→ BRIEF
Repeat every record below, word for word.

────────

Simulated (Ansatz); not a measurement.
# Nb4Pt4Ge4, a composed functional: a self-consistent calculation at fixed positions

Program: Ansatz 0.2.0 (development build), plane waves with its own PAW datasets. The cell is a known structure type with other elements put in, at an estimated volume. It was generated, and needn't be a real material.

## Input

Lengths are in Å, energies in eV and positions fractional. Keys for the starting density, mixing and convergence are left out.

────────

→ EXERCISE ANSWER
Simulated (Ansatz); not a measurement.
# Nb4Pt4Ge4, a composed functional: a self-consistent calculation at fixed positions

Program: Ansatz 0.2.0 (development build), plane waves with its own PAW datasets. The cell is a known structure type with other elements put in, at an estimated volume. It was generated, and needn't be a real material.

## Input

Lengths are in Å, energies in eV and positions fractional. Keys for the starting density, mixing and convergence are left out.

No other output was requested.